***** Records shown

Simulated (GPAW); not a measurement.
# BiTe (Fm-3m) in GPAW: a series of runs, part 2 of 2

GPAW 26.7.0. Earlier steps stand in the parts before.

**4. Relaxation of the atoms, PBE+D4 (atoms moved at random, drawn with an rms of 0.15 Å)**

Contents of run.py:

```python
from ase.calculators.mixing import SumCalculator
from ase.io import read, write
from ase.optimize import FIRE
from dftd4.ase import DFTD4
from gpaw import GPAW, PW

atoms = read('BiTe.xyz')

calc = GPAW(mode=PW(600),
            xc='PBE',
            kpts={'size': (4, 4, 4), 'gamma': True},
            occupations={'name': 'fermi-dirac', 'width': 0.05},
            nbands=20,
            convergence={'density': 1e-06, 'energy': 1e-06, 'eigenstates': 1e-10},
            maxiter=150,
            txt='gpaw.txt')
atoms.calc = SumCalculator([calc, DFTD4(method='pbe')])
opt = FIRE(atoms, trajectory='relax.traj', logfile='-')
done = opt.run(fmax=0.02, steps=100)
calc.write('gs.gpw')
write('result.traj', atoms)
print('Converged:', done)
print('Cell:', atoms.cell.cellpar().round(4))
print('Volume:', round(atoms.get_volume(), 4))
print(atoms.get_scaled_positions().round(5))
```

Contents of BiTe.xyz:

**********

• **Work instruction**
A verbatim copy of the records above should be returned.

• **Response box**
Simulated (GPAW); not a measurement.
# BiTe (Fm-3m) in GPAW: a series of runs, part 2 of 2

GPAW 26.7.0. Earlier steps stand in the parts before.

**4. Relaxation of the atoms, PBE+D4 (atoms moved at random, drawn with an rms of 0.15 Å)**

Contents of run.py:

```python
from ase.calculators.mixing import SumCalculator
from ase.io import read, write
from ase.optimize import FIRE
from dftd4.ase import DFTD4
from gpaw import GPAW, PW

atoms = read('BiTe.xyz')

calc = GPAW(mode=PW(600),
            xc='PBE',
            kpts={'size': (4, 4, 4), 'gamma': True},
            occupations={'name': 'fermi-dirac', 'width': 0.05},
            nbands=20,
            convergence={'density': 1e-06, 'energy': 1e-06, 'eigenstates': 1e-10},
            maxiter=150,
            txt='gpaw.txt')
atoms.calc = SumCalculator([calc, DFTD4(method='pbe')])
opt = FIRE(atoms, trajectory='relax.traj', logfile='-')
done = opt.run(fmax=0.02, steps=100)
calc.write('gs.gpw')
write('result.traj', atoms)
print('Converged:', done)
print('Cell:', atoms.cell.cellpar().round(4))
print('Volume:', round(atoms.get_volume(), 4))
print(atoms.get_scaled_positions().round(5))
```

Contents of BiTe.xyz:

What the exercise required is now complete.